[GIVEN DATA]:
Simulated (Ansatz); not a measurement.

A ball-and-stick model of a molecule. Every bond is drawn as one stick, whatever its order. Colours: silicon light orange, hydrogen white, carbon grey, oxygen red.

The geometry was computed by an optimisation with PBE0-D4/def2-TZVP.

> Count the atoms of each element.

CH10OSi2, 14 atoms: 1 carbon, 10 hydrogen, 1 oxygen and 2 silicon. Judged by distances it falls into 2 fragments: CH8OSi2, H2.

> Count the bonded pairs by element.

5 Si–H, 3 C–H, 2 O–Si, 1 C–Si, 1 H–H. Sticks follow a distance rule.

[WORK TASK]:
Give an exact copy of the lines above from the line with "The geometry was" up to and including the line with "pairs by element.", and leave everything else out.

[ANSWER SPACE]:
The geometry was computed by an optimisation with PBE0-D4/def2-TZVP.

> Count the atoms of each element.

CH10OSi2, 14 atoms: 1 carbon, 10 hydrogen, 1 oxygen and 2 silicon. Judged by distances it falls into 2 fragments: CH8OSi2, H2.

> Count the bonded pairs by element.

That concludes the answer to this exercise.